Work instruction: In full and without alteration, transcribe the listing.

Information given:

━━━━━━━━━━━━━━━━

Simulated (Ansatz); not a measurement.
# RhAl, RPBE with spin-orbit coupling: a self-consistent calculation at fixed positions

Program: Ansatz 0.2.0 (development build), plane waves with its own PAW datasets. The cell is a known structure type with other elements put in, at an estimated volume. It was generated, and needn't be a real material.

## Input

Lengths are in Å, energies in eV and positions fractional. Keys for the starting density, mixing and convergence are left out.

━━━━━━━━━━━━━━━━

Your solution:
Simulated (Ansatz); not a measurement.
# RhAl, RPBE with spin-orbit coupling: a self-consistent calculation at fixed positions

Program: Ansatz 0.2.0 (development build), plane waves with its own PAW datasets. The cell is a known structure type with other elements put in, at an estimated volume. It was generated, and needn't be a real material.

## Input

Lengths are in Å, energies in eV and positions fractional. Keys for the starting density, mixing and convergence are left out.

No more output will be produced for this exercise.